- _WORK INSTRUCTION_:
Repeat the whole listing exactly.

- _MATERIAL SUPPLIED_:
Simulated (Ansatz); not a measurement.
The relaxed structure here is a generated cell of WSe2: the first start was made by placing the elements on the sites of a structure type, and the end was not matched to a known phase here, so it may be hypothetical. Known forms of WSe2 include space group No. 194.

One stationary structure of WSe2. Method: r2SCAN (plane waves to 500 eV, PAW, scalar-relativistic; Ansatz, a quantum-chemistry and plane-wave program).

- _PROBLEM SOLUTION_:
Simulated (Ansatz); not a measurement.
The relaxed structure here is a generated cell of WSe2: the first start was made by placing the elements on the sites of a structure type, and the end was not matched to a known phase here, so it may be hypothetical. Known forms of WSe2 include space group No. 194.

One stationary structure of WSe2. Method: r2SCAN (plane waves to 500 eV, PAW, scalar-relativistic; Ansatz, a quantum-chemistry and plane-wave program).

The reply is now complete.